:: Work order ::
The reply must return each line of the data exactly.

:: Entries shown ::
:::
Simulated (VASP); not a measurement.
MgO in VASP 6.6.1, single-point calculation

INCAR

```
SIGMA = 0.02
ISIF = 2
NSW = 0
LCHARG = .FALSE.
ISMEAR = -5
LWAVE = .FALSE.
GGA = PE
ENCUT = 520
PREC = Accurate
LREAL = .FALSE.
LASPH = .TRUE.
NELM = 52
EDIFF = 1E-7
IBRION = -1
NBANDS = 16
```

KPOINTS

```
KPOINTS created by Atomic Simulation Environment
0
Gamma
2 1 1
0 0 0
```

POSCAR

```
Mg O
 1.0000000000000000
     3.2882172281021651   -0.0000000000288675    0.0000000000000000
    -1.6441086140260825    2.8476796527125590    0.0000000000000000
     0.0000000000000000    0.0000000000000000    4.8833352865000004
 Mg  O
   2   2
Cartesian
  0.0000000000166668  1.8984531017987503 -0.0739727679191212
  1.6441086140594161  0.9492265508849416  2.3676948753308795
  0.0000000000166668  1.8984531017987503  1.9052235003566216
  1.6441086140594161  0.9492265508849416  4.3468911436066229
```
:::

:: Task output ::
Simulated (VASP); not a measurement.
MgO in VASP 6.6.1, single-point calculation

INCAR

```
SIGMA = 0.02
ISIF = 2
NSW = 0
LCHARG = .FALSE.
ISMEAR = -5
LWAVE = .FALSE.
GGA = PE
ENCUT = 520
PREC = Accurate
LREAL = .FALSE.
LASPH = .TRUE.
NELM = 52
EDIFF = 1E-7
IBRION = -1
NBANDS = 16
```

KPOINTS

```
KPOINTS created by Atomic Simulation Environment
0
Gamma
2 1 1
0 0 0
```

POSCAR

```
Mg O
 1.0000000000000000
     3.2882172281021651   -0.0000000000288675    0.0000000000000000
    -1.6441086140260825    2.8476796527125590    0.0000000000000000
     0.0000000000000000    0.0000000000000000    4.8833352865000004
 Mg  O
   2   2
Cartesian
  0.0000000000166668  1.8984531017987503 -0.0739727679191212
  1.6441086140594161  0.9492265508849416  2.3676948753308795
  0.0000000000166668  1.8984531017987503  1.9052235003566216
  1.6441086140594161  0.9492265508849416  4.3468911436066229
```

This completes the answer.